## [ASSIGNMENT]
Lines from the first one down to the one containing "## Trial structures of Cs₃YBr₆" in the data below are the only ones needed; please return them exactly, both ends included.

## [ENTRIES SUPPLIED]
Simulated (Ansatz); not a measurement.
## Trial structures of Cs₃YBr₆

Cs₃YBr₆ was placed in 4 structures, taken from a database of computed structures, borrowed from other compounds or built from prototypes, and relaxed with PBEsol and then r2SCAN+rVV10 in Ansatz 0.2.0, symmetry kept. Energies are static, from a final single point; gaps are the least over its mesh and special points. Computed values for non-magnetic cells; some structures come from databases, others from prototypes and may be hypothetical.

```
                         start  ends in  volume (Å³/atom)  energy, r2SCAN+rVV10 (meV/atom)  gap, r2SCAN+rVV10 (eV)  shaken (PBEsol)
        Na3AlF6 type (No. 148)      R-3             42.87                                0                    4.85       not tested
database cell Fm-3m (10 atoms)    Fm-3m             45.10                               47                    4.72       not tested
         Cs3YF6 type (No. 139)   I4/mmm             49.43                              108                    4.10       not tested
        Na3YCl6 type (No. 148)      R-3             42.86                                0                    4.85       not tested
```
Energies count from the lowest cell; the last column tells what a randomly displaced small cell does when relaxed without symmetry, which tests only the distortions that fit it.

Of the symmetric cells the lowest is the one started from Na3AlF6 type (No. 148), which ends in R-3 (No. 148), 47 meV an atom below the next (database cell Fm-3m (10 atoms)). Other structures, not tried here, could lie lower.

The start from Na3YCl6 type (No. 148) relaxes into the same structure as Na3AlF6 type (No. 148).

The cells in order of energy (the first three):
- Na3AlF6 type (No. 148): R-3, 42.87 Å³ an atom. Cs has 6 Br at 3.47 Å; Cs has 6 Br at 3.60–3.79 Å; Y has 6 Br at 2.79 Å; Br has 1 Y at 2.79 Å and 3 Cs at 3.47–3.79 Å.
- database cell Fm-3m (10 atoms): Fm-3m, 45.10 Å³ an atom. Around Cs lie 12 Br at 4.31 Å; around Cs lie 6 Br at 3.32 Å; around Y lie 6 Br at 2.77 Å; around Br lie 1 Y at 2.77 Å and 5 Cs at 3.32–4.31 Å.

## [RESULT]
Simulated (Ansatz); not a measurement.
## Trial structures of Cs₃YBr₆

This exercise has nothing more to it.